WORK ORDER:
Could you print each line of the material below exactly?

== Segment start ==
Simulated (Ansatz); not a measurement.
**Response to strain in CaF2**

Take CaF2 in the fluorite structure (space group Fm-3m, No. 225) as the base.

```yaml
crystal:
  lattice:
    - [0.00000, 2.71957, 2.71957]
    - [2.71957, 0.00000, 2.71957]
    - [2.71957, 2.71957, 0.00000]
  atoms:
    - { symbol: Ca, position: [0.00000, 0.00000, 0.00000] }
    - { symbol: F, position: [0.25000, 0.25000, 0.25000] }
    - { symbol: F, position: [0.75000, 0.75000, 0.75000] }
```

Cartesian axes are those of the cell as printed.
== Segment end ==

YOUR RESPONSE:
Simulated (Ansatz); not a measurement.
**Response to strain in CaF2**

Take CaF2 in the fluorite structure (space group Fm-3m, No. 225) as the base.

```yaml
crystal:
  lattice:
    - [0.00000, 2.71957, 2.71957]
    - [2.71957, 0.00000, 2.71957]
    - [2.71957, 2.71957, 0.00000]
  atoms:
    - { symbol: Ca, position: [0.00000, 0.00000, 0.00000] }
    - { symbol: F, position: [0.25000, 0.25000, 0.25000] }
    - { symbol: F, position: [0.75000, 0.75000, 0.75000] }
```

Cartesian axes are those of the cell as printed.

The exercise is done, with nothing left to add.